• **MATERIAL SUPPLIED**:
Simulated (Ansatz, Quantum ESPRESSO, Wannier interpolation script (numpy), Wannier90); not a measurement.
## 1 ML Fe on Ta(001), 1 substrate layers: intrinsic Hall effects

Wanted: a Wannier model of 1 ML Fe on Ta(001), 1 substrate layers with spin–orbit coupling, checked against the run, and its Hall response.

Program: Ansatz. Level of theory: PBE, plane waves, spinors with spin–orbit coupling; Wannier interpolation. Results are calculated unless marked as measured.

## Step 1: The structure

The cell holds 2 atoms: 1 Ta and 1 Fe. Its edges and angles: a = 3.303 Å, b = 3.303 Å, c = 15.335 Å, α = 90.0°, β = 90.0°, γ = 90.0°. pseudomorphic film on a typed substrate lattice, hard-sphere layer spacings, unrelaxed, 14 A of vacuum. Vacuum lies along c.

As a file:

• **ASSIGNED TASK**: The full set of entries should be copied out exactly as given.

• **ANSWER AREA**:
Simulated (Ansatz, Quantum ESPRESSO, Wannier interpolation script (numpy), Wannier90); not a measurement.
## 1 ML Fe on Ta(001), 1 substrate layers: intrinsic Hall effects

Wanted: a Wannier model of 1 ML Fe on Ta(001), 1 substrate layers with spin–orbit coupling, checked against the run, and its Hall response.

Program: Ansatz. Level of theory: PBE, plane waves, spinors with spin–orbit coupling; Wannier interpolation. Results are calculated unless marked as measured.

## Step 1: The structure

The cell holds 2 atoms: 1 Ta and 1 Fe. Its edges and angles: a = 3.303 Å, b = 3.303 Å, c = 15.335 Å, α = 90.0°, β = 90.0°, γ = 90.0°. pseudomorphic film on a typed substrate lattice, hard-sphere layer spacings, unrelaxed, 14 A of vacuum. Vacuum lies along c.

As a file:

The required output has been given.